Task item —
Please give back only the lines below from the one containing "and NMR shifts**" to the one containing "The runs use", each repeated word for word, both ends included.

Data excerpts —
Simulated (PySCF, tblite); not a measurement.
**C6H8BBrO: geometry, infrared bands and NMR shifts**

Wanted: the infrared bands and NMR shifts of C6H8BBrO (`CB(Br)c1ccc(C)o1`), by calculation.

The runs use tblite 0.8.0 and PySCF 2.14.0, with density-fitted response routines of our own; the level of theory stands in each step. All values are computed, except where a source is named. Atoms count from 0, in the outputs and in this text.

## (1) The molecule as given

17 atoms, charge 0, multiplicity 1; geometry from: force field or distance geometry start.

Answer space —
**C6H8BBrO: geometry, infrared bands and NMR shifts**

Wanted: the infrared bands and NMR shifts of C6H8BBrO (`CB(Br)c1ccc(C)o1`), by calculation.

The runs use tblite 0.8.0 and PySCF 2.14.0, with density-fitted response routines of our own; the level of theory stands in each step. All values are computed, except where a source is named. Atoms count from 0, in the outputs and in this text.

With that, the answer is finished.